- _Work instruction_:
Among the records that follow, find the line with "## 8. Spectrum with FCH, F atom 3" and the line with "Changed against the". Set down those lines and all lines between them exactly, without adding anything.

- _Data for analysis_:
====================
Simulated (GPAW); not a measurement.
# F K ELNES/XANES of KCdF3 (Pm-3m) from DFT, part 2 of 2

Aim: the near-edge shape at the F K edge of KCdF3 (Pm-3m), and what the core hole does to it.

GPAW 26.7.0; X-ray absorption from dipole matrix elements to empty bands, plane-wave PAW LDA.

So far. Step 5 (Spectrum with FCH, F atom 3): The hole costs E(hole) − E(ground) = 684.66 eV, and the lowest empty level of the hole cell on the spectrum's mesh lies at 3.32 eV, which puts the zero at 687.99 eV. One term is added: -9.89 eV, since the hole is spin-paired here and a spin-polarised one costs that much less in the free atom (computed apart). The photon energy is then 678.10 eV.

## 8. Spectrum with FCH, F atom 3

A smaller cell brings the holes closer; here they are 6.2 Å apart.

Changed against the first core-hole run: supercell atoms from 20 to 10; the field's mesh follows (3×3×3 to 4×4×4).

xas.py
====================

- _Exercise response_:
## 8. Spectrum with FCH, F atom 3

A smaller cell brings the holes closer; here they are 6.2 Å apart.

Changed against the first core-hole run: supercell atoms from 20 to 10; the field's mesh follows (3×3×3 to 4×4×4).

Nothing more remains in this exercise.